This exercise calls for an exact copy of the data below.

• • • • • • •
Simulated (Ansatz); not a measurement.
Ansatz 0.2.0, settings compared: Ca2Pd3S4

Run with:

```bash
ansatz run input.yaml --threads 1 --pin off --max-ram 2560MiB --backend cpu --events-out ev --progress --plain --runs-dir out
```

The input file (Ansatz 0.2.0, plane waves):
• • • • • • •

_Answer box_.
Simulated (Ansatz); not a measurement.
Ansatz 0.2.0, settings compared: Ca2Pd3S4

Run with:

```bash
ansatz run input.yaml --threads 1 --pin off --max-ram 2560MiB --backend cpu --events-out ev --progress --plain --runs-dir out
```

The input file (Ansatz 0.2.0, plane waves):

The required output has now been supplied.